§ **REQUIREMENT**
For each line below, print it again exactly as shown.

(Beginning of LISTED RECORDS)
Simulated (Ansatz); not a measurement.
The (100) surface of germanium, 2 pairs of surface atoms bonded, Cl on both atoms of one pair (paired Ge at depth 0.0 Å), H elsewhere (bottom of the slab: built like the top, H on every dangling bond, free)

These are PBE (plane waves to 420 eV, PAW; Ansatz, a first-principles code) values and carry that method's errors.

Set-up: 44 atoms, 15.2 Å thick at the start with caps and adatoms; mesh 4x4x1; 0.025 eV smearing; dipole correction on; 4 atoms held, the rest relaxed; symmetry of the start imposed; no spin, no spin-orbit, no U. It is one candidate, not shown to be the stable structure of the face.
(End of LISTED RECORDS)

§ **EXERCISE SOLUTION**
Simulated (Ansatz); not a measurement.
The (100) surface of germanium, 2 pairs of surface atoms bonded, Cl on both atoms of one pair (paired Ge at depth 0.0 Å), H elsewhere (bottom of the slab: built like the top, H on every dangling bond, free)

These are PBE (plane waves to 420 eV, PAW; Ansatz, a first-principles code) values and carry that method's errors.

Set-up: 44 atoms, 15.2 Å thick at the start with caps and adatoms; mesh 4x4x1; 0.025 eV smearing; dipole correction on; 4 atoms held, the rest relaxed; symmetry of the start imposed; no spin, no spin-orbit, no U. It is one candidate, not shown to be the stable structure of the face.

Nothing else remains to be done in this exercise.